_WORK ITEM:_ Set down all of the records word for word.

━━━ MATERIAL SUPPLIED ━━━
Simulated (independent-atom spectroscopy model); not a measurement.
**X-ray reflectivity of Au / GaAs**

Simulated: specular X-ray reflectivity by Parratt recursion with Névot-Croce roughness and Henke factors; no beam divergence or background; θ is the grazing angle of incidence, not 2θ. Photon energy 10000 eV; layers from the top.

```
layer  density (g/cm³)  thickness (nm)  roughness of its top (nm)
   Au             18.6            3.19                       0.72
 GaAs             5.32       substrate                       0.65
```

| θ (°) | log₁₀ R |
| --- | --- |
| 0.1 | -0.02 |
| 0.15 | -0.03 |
━━━

_EXPECTED ANSWER:_
Simulated (independent-atom spectroscopy model); not a measurement.
**X-ray reflectivity of Au / GaAs**

Simulated: specular X-ray reflectivity by Parratt recursion with Névot-Croce roughness and Henke factors; no beam divergence or background; θ is the grazing angle of incidence, not 2θ. Photon energy 10000 eV; layers from the top.

```
layer  density (g/cm³)  thickness (nm)  roughness of its top (nm)
   Au             18.6            3.19                       0.72
 GaAs             5.32       substrate                       0.65
```

| θ (°) | log₁₀ R |
| --- | --- |
| 0.1 | -0.02 |
| 0.15 | -0.03 |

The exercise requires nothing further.